_Extracted records:_
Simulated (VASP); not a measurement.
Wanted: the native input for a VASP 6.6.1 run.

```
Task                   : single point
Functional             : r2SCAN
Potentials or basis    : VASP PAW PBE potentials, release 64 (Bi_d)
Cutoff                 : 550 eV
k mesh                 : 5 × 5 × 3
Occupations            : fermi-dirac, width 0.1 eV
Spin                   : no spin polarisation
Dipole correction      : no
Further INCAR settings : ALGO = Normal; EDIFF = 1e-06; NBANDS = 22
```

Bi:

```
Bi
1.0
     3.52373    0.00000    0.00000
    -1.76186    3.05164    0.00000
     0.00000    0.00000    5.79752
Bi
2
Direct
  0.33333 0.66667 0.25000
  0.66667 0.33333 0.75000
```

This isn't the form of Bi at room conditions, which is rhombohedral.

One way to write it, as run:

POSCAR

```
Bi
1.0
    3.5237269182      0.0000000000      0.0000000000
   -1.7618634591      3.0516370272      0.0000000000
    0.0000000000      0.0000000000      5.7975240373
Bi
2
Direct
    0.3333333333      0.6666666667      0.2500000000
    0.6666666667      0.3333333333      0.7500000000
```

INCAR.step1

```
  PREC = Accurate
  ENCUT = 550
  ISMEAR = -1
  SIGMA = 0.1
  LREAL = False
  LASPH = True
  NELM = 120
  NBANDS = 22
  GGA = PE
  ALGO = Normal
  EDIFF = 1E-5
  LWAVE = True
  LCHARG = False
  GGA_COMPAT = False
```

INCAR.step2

_Assignment:_ Exactly as shown above, return every record.

_Result:_
Simulated (VASP); not a measurement.
Wanted: the native input for a VASP 6.6.1 run.

```
Task                   : single point
Functional             : r2SCAN
Potentials or basis    : VASP PAW PBE potentials, release 64 (Bi_d)
Cutoff                 : 550 eV
k mesh                 : 5 × 5 × 3
Occupations            : fermi-dirac, width 0.1 eV
Spin                   : no spin polarisation
Dipole correction      : no
Further INCAR settings : ALGO = Normal; EDIFF = 1e-06; NBANDS = 22
```

Bi:

```
Bi
1.0
     3.52373    0.00000    0.00000
    -1.76186    3.05164    0.00000
     0.00000    0.00000    5.79752
Bi
2
Direct
  0.33333 0.66667 0.25000
  0.66667 0.33333 0.75000
```

This isn't the form of Bi at room conditions, which is rhombohedral.

One way to write it, as run:

POSCAR

```
Bi
1.0
    3.5237269182      0.0000000000      0.0000000000
   -1.7618634591      3.0516370272      0.0000000000
    0.0000000000      0.0000000000      5.7975240373
Bi
2
Direct
    0.3333333333      0.6666666667      0.2500000000
    0.6666666667      0.3333333333      0.7500000000
```

INCAR.step1

```
  PREC = Accurate
  ENCUT = 550
  ISMEAR = -1
  SIGMA = 0.1
  LREAL = False
  LASPH = True
  NELM = 120
  NBANDS = 22
  GGA = PE
  ALGO = Normal
  EDIFF = 1E-5
  LWAVE = True
  LCHARG = False
  GGA_COMPAT = False
```

INCAR.step2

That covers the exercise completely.